• **Activity**
Line by line, transcribe the listing below exactly.

• • •

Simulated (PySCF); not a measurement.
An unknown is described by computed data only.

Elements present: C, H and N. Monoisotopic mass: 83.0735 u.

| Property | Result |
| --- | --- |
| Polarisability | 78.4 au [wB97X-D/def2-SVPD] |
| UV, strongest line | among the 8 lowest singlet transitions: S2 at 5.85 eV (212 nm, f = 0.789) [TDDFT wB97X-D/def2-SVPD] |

• • •

• **Answer area**
Simulated (PySCF); not a measurement.
An unknown is described by computed data only.

Elements present: C, H and N. Monoisotopic mass: 83.0735 u.

| Property | Result |
| --- | --- |
| Polarisability | 78.4 au [wB97X-D/def2-SVPD] |
| UV, strongest line | among the 8 lowest singlet transitions: S2 at 5.85 eV (212 nm, f = 0.789) [TDDFT wB97X-D/def2-SVPD] |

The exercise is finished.